Your job is to reproduce all of the data exactly.

START Provided records

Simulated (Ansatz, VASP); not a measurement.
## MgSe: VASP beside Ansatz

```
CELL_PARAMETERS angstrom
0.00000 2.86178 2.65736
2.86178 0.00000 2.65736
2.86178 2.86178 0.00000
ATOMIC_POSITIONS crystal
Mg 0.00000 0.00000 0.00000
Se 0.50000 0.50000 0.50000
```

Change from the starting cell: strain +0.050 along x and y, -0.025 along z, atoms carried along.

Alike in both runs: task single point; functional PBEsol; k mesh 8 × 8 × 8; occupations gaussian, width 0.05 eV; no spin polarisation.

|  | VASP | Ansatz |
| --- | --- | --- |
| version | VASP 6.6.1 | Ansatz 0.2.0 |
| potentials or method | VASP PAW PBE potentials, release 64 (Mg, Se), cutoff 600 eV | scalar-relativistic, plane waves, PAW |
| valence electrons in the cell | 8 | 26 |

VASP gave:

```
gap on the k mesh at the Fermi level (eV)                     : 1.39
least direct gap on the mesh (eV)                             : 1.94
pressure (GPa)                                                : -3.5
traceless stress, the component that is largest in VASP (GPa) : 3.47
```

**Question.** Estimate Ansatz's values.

END Provided records

> Exercise solution:
Simulated (Ansatz, VASP); not a measurement.
## MgSe: VASP beside Ansatz

```
CELL_PARAMETERS angstrom
0.00000 2.86178 2.65736
2.86178 0.00000 2.65736
2.86178 2.86178 0.00000
ATOMIC_POSITIONS crystal
Mg 0.00000 0.00000 0.00000
Se 0.50000 0.50000 0.50000
```

Change from the starting cell: strain +0.050 along x and y, -0.025 along z, atoms carried along.

Alike in both runs: task single point; functional PBEsol; k mesh 8 × 8 × 8; occupations gaussian, width 0.05 eV; no spin polarisation.

|  | VASP | Ansatz |
| --- | --- | --- |
| version | VASP 6.6.1 | Ansatz 0.2.0 |
| potentials or method | VASP PAW PBE potentials, release 64 (Mg, Se), cutoff 600 eV | scalar-relativistic, plane waves, PAW |
| valence electrons in the cell | 8 | 26 |

VASP gave:

```
gap on the k mesh at the Fermi level (eV)                     : 1.39
least direct gap on the mesh (eV)                             : 1.94
pressure (GPa)                                                : -3.5
traceless stress, the component that is largest in VASP (GPa) : 3.47
```

**Question.** Estimate Ansatz's values.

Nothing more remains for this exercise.